Work task: Nothing but an exact repetition of the listing should be returned.

= = = = = = =

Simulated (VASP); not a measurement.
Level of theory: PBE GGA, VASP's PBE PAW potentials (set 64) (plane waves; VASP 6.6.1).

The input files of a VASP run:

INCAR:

= = = = = = =

Problem solution:
Simulated (VASP); not a measurement.
Level of theory: PBE GGA, VASP's PBE PAW potentials (set 64) (plane waves; VASP 6.6.1).

The input files of a VASP run:

INCAR:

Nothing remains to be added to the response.